-- Supplied data follows --
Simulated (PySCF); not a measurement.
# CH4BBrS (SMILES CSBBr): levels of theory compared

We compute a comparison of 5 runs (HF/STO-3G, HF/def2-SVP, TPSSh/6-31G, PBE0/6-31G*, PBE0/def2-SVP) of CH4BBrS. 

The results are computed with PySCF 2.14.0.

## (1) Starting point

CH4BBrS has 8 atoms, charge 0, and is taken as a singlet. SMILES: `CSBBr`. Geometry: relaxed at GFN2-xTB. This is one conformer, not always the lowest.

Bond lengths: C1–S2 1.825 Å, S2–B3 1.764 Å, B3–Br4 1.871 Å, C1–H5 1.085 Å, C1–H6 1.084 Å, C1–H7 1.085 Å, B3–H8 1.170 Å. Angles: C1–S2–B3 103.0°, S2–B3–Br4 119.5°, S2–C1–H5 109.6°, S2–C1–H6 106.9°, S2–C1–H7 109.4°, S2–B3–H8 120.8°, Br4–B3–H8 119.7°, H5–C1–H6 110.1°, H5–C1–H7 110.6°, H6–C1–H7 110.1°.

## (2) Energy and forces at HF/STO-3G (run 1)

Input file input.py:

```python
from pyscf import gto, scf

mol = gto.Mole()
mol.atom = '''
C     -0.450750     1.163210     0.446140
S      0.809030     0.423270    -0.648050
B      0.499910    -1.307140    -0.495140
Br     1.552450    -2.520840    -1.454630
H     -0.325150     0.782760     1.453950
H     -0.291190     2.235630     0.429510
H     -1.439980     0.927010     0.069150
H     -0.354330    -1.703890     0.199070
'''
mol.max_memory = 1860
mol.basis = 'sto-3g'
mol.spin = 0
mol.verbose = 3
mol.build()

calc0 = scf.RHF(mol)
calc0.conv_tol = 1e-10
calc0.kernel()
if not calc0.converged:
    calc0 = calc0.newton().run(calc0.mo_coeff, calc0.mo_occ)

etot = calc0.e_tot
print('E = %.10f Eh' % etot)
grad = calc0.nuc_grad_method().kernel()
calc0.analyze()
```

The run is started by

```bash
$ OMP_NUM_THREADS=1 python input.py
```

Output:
-- Supplied data concluded --

» **Work order**
Reproduce the entries exactly, but only from their first line to the line holding "CH4BBrS has 8", with that last line kept.

» **Response area**
Simulated (PySCF); not a measurement.
# CH4BBrS (SMILES CSBBr): levels of theory compared

We compute a comparison of 5 runs (HF/STO-3G, HF/def2-SVP, TPSSh/6-31G, PBE0/6-31G*, PBE0/def2-SVP) of CH4BBrS. 

The results are computed with PySCF 2.14.0.

## (1) Starting point

CH4BBrS has 8 atoms, charge 0, and is taken as a singlet. SMILES: `CSBBr`. Geometry: relaxed at GFN2-xTB. This is one conformer, not always the lowest.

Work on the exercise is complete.